◆ **PROVIDED DATA**:
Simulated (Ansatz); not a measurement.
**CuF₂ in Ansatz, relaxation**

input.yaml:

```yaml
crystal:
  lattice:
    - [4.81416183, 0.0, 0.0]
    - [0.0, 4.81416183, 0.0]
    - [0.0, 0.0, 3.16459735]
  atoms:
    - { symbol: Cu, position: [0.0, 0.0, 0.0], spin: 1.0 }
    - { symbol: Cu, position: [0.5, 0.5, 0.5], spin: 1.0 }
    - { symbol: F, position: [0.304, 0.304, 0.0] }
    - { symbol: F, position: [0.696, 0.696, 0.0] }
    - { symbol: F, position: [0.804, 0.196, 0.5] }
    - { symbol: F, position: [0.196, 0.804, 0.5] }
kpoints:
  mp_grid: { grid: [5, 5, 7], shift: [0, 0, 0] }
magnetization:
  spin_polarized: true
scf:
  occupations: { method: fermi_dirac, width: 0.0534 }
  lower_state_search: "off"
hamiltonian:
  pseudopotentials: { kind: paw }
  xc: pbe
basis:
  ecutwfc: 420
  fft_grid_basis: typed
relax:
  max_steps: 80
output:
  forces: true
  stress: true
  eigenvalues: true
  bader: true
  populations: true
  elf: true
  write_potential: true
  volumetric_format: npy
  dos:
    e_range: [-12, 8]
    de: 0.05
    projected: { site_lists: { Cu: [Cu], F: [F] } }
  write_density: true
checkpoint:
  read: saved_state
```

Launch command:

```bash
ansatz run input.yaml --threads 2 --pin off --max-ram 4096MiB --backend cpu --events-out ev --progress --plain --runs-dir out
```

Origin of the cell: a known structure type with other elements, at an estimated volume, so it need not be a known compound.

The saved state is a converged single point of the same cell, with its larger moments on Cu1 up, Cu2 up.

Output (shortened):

◆ **REQUIRED ACTION**: Start at the first line of the entries and stop at the line with "The saved state". Retype each of those lines exactly, both ends included.

◆ **ANSWER SPACE**:
Simulated (Ansatz); not a measurement.
**CuF₂ in Ansatz, relaxation**

input.yaml:

```yaml
crystal:
  lattice:
    - [4.81416183, 0.0, 0.0]
    - [0.0, 4.81416183, 0.0]
    - [0.0, 0.0, 3.16459735]
  atoms:
    - { symbol: Cu, position: [0.0, 0.0, 0.0], spin: 1.0 }
    - { symbol: Cu, position: [0.5, 0.5, 0.5], spin: 1.0 }
    - { symbol: F, position: [0.304, 0.304, 0.0] }
    - { symbol: F, position: [0.696, 0.696, 0.0] }
    - { symbol: F, position: [0.804, 0.196, 0.5] }
    - { symbol: F, position: [0.196, 0.804, 0.5] }
kpoints:
  mp_grid: { grid: [5, 5, 7], shift: [0, 0, 0] }
magnetization:
  spin_polarized: true
scf:
  occupations: { method: fermi_dirac, width: 0.0534 }
  lower_state_search: "off"
hamiltonian:
  pseudopotentials: { kind: paw }
  xc: pbe
basis:
  ecutwfc: 420
  fft_grid_basis: typed
relax:
  max_steps: 80
output:
  forces: true
  stress: true
  eigenvalues: true
  bader: true
  populations: true
  elf: true
  write_potential: true
  volumetric_format: npy
  dos:
    e_range: [-12, 8]
    de: 0.05
    projected: { site_lists: { Cu: [Cu], F: [F] } }
  write_density: true
checkpoint:
  read: saved_state
```

Launch command:

```bash
ansatz run input.yaml --threads 2 --pin off --max-ram 4096MiB --backend cpu --events-out ev --progress --plain --runs-dir out
```

Origin of the cell: a known structure type with other elements, at an estimated volume, so it need not be a known compound.

The saved state is a converged single point of the same cell, with its larger moments on Cu1 up, Cu2 up.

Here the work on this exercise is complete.